######

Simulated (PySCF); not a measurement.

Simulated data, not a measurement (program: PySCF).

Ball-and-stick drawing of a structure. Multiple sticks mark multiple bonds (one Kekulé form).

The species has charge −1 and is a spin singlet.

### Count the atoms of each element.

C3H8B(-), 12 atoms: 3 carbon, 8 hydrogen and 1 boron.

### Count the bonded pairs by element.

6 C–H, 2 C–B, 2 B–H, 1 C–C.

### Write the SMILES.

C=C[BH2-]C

######

**ACTIVITY**
Considering only the material above, set down every line from the one with "The species has" to the one with "### Write the SMILES.", inclusive, exactly as written.

**EXERCISE RESULT**
The species has charge −1 and is a spin singlet.

### Count the atoms of each element.

C3H8B(-), 12 atoms: 3 carbon, 8 hydrogen and 1 boron.

### Count the bonded pairs by element.

6 C–H, 2 C–B, 2 B–H, 1 C–C.

### Write the SMILES.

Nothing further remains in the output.